Start of Record excerpts

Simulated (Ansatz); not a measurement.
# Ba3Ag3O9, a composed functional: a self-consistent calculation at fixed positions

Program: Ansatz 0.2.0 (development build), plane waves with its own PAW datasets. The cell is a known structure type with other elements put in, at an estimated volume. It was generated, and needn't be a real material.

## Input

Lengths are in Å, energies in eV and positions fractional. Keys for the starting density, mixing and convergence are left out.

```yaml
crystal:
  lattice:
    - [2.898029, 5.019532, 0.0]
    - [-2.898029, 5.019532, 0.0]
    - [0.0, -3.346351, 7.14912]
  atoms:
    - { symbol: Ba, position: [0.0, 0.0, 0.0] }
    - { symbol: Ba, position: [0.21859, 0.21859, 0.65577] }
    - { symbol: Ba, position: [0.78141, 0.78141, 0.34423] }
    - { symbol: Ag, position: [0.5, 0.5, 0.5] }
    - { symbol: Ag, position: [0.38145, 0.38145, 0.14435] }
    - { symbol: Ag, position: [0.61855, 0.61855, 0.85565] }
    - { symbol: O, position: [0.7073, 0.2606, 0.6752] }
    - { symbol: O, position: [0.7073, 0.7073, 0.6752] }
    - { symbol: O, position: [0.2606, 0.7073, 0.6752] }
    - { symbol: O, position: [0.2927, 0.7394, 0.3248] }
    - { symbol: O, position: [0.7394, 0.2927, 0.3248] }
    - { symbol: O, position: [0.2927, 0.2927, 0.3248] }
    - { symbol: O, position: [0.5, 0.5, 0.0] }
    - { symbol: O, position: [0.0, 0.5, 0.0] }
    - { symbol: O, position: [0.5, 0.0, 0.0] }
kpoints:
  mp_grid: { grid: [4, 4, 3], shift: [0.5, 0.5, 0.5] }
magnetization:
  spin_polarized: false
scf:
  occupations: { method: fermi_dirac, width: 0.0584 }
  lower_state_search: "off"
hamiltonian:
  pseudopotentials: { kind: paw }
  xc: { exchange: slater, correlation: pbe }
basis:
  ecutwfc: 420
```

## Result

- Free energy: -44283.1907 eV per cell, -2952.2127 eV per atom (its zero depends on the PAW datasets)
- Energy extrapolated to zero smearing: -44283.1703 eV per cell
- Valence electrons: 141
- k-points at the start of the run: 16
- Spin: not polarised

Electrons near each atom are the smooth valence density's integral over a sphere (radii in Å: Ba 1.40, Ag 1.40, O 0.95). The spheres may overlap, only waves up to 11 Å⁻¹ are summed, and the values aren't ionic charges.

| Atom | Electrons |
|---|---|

End of Record excerpts

Work instruction: Quote, word for word, every line from the top of the entries through the line that holds "# Ba3Ag3O9, a".

Your response:
Simulated (Ansatz); not a measurement.
# Ba3Ag3O9, a composed functional: a self-consistent calculation at fixed positions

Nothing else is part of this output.